• [TASK ITEM] Using the data beneath this instruction, retype only the lines from the one that contains "The species is" down to the one that contains "Bond lengths: B1–O2", both included, exactly as they appear.

Top of DATA SUPPLIED

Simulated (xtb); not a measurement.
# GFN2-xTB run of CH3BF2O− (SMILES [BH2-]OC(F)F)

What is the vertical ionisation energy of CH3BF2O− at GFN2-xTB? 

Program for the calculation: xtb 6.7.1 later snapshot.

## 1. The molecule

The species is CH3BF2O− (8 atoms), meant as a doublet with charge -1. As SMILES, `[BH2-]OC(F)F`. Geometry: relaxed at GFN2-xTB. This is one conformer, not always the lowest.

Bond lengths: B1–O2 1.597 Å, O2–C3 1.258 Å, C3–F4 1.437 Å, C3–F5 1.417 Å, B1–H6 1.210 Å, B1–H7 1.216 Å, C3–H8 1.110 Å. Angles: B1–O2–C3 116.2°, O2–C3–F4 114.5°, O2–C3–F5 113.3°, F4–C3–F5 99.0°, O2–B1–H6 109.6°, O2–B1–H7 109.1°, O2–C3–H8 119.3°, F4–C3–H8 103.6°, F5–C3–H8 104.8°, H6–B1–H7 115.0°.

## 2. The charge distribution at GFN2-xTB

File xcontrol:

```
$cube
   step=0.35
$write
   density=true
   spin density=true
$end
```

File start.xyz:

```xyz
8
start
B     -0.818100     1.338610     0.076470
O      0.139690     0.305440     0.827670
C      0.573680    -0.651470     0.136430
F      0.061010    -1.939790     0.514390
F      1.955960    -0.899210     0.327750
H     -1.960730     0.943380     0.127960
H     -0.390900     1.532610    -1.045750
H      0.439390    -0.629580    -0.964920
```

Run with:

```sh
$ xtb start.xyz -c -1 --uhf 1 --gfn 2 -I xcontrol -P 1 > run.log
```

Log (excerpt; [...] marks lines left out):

Bottom of DATA SUPPLIED

• [EXERCISE ANSWER]
The species is CH3BF2O− (8 atoms), meant as a doublet with charge -1. As SMILES, `[BH2-]OC(F)F`. Geometry: relaxed at GFN2-xTB. This is one conformer, not always the lowest.

Bond lengths: B1–O2 1.597 Å, O2–C3 1.258 Å, C3–F4 1.437 Å, C3–F5 1.417 Å, B1–H6 1.210 Å, B1–H7 1.216 Å, C3–H8 1.110 Å. Angles: B1–O2–C3 116.2°, O2–C3–F4 114.5°, O2–C3–F5 113.3°, F4–C3–F5 99.0°, O2–B1–H6 109.6°, O2–B1–H7 109.1°, O2–C3–H8 119.3°, F4–C3–H8 103.6°, F5–C3–H8 104.8°, H6–B1–H7 115.0°.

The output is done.